*Assignment:*
Every entry that follows should be reproduced exactly.

*Provided data:*
------------------------------------------------------------
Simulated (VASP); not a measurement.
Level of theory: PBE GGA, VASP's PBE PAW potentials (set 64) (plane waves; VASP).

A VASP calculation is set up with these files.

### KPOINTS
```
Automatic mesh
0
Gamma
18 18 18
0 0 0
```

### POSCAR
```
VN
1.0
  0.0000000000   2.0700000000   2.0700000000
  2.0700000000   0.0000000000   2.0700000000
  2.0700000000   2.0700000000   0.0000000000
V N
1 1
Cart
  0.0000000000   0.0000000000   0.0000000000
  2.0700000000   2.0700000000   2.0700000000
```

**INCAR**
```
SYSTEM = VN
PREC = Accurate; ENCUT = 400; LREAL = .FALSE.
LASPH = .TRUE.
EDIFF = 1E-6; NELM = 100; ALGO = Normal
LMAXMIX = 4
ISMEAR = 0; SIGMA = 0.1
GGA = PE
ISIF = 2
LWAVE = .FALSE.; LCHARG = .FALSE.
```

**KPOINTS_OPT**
------------------------------------------------------------

*Exercise output:*
Simulated (VASP); not a measurement.
Level of theory: PBE GGA, VASP's PBE PAW potentials (set 64) (plane waves; VASP).

A VASP calculation is set up with these files.

### KPOINTS
```
Automatic mesh
0
Gamma
18 18 18
0 0 0
```

### POSCAR
```
VN
1.0
  0.0000000000   2.0700000000   2.0700000000
  2.0700000000   0.0000000000   2.0700000000
  2.0700000000   2.0700000000   0.0000000000
V N
1 1
Cart
  0.0000000000   0.0000000000   0.0000000000
  2.0700000000   2.0700000000   2.0700000000
```

**INCAR**
```
SYSTEM = VN
PREC = Accurate; ENCUT = 400; LREAL = .FALSE.
LASPH = .TRUE.
EDIFF = 1E-6; NELM = 100; ALGO = Normal
LMAXMIX = 4
ISMEAR = 0; SIGMA = 0.1
GGA = PE
ISIF = 2
LWAVE = .FALSE.; LCHARG = .FALSE.
```

**KPOINTS_OPT**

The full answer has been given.